━━━ Given entries ━━━

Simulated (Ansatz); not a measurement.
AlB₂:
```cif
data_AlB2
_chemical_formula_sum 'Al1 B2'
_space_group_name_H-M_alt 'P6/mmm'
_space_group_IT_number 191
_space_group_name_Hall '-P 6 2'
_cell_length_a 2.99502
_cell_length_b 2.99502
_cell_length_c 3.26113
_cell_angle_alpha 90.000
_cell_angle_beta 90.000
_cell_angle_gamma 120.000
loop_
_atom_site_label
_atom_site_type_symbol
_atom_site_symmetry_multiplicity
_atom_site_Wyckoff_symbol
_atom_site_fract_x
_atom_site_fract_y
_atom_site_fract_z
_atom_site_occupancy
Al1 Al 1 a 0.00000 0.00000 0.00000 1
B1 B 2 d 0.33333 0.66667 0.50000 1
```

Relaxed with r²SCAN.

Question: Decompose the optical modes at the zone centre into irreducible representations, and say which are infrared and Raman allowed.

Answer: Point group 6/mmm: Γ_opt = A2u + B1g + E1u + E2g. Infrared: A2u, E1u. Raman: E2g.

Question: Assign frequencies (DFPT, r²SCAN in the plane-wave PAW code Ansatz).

━━━

> _Requirement_
Would you retype the listing above in full, exactly as it reads?

> _Exercise output_
Simulated (Ansatz); not a measurement.
AlB₂:
```cif
data_AlB2
_chemical_formula_sum 'Al1 B2'
_space_group_name_H-M_alt 'P6/mmm'
_space_group_IT_number 191
_space_group_name_Hall '-P 6 2'
_cell_length_a 2.99502
_cell_length_b 2.99502
_cell_length_c 3.26113
_cell_angle_alpha 90.000
_cell_angle_beta 90.000
_cell_angle_gamma 120.000
loop_
_atom_site_label
_atom_site_type_symbol
_atom_site_symmetry_multiplicity
_atom_site_Wyckoff_symbol
_atom_site_fract_x
_atom_site_fract_y
_atom_site_fract_z
_atom_site_occupancy
Al1 Al 1 a 0.00000 0.00000 0.00000 1
B1 B 2 d 0.33333 0.66667 0.50000 1
```

Relaxed with r²SCAN.

Question: Decompose the optical modes at the zone centre into irreducible representations, and say which are infrared and Raman allowed.

Answer: Point group 6/mmm: Γ_opt = A2u + B1g + E1u + E2g. Infrared: A2u, E1u. Raman: E2g.

Question: Assign frequencies (DFPT, r²SCAN in the plane-wave PAW code Ansatz).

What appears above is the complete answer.